# [Assigned task]
Find the line with "- program settings: basis pw" and the line with "A third-order Birch–Murnaghan" in the entries below; output exactly those two lines, every line between them, and no others.

# [Extracted material]
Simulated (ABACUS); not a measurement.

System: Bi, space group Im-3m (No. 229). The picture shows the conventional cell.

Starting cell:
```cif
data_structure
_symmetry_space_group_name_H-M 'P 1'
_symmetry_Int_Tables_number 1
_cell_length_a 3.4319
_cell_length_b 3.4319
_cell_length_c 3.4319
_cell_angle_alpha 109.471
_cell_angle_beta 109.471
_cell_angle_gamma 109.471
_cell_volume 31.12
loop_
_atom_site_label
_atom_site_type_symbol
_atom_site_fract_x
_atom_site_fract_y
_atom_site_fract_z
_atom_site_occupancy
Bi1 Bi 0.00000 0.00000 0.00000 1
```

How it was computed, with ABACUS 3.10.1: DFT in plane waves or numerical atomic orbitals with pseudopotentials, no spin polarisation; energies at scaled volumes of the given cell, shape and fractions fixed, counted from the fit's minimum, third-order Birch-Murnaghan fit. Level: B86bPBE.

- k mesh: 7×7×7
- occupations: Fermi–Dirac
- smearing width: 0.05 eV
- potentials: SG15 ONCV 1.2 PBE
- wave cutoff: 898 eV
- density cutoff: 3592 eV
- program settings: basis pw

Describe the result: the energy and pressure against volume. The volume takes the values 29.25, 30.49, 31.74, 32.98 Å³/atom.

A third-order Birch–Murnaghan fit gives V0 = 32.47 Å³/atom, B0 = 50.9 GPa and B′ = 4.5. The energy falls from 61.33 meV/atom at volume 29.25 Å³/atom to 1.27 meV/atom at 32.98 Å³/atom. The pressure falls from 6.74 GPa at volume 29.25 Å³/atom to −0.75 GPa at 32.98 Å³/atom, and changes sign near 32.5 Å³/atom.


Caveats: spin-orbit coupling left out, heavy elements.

# [Task answer]
- program settings: basis pw

Describe the result: the energy and pressure against volume. The volume takes the values 29.25, 30.49, 31.74, 32.98 Å³/atom.

A third-order Birch–Murnaghan fit gives V0 = 32.47 Å³/atom, B0 = 50.9 GPa and B′ = 4.5. The energy falls from 61.33 meV/atom at volume 29.25 Å³/atom to 1.27 meV/atom at 32.98 Å³/atom. The pressure falls from 6.74 GPa at volume 29.25 Å³/atom to −0.75 GPa at 32.98 Å³/atom, and changes sign near 32.5 Å³/atom.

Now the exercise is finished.